== Segment start ==
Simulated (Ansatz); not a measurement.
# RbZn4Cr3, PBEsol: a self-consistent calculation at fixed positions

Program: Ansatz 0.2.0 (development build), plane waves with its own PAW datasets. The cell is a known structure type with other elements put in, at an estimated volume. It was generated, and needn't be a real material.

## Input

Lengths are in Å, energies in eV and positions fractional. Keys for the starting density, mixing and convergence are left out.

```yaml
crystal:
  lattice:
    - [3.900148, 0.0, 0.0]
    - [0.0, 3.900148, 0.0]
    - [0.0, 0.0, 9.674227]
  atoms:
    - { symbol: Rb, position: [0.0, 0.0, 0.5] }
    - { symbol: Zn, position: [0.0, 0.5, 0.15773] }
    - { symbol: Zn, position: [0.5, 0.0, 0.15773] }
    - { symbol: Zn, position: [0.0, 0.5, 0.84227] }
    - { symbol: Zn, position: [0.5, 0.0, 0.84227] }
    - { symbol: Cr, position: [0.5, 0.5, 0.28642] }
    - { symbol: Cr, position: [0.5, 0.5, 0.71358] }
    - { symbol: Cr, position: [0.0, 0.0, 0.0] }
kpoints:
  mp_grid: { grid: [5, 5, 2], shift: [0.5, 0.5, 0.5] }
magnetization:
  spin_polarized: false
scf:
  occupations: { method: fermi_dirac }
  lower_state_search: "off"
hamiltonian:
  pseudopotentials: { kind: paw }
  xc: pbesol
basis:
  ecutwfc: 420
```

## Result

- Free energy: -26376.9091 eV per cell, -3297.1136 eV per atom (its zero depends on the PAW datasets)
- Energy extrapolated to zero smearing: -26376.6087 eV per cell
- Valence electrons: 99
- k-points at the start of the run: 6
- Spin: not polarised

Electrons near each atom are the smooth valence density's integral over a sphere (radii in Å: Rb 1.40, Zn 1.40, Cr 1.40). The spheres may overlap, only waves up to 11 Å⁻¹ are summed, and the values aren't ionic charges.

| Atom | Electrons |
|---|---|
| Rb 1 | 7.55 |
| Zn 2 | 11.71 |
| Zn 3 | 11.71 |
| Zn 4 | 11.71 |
== Segment end ==

[Action item] Set down the lines of the listing word for word, from its first line through the line containing "- Energy extrapolated". Both of those lines belong in the answer, and no others do.

[Expected answer]
Simulated (Ansatz); not a measurement.
# RbZn4Cr3, PBEsol: a self-consistent calculation at fixed positions

Program: Ansatz 0.2.0 (development build), plane waves with its own PAW datasets. The cell is a known structure type with other elements put in, at an estimated volume. It was generated, and needn't be a real material.

## Input

Lengths are in Å, energies in eV and positions fractional. Keys for the starting density, mixing and convergence are left out.

```yaml
crystal:
  lattice:
    - [3.900148, 0.0, 0.0]
    - [0.0, 3.900148, 0.0]
    - [0.0, 0.0, 9.674227]
  atoms:
    - { symbol: Rb, position: [0.0, 0.0, 0.5] }
    - { symbol: Zn, position: [0.0, 0.5, 0.15773] }
    - { symbol: Zn, position: [0.5, 0.0, 0.15773] }
    - { symbol: Zn, position: [0.0, 0.5, 0.84227] }
    - { symbol: Zn, position: [0.5, 0.0, 0.84227] }
    - { symbol: Cr, position: [0.5, 0.5, 0.28642] }
    - { symbol: Cr, position: [0.5, 0.5, 0.71358] }
    - { symbol: Cr, position: [0.0, 0.0, 0.0] }
kpoints:
  mp_grid: { grid: [5, 5, 2], shift: [0.5, 0.5, 0.5] }
magnetization:
  spin_polarized: false
scf:
  occupations: { method: fermi_dirac }
  lower_state_search: "off"
hamiltonian:
  pseudopotentials: { kind: paw }
  xc: pbesol
basis:
  ecutwfc: 420
```

## Result

- Free energy: -26376.9091 eV per cell, -3297.1136 eV per atom (its zero depends on the PAW datasets)
- Energy extrapolated to zero smearing: -26376.6087 eV per cell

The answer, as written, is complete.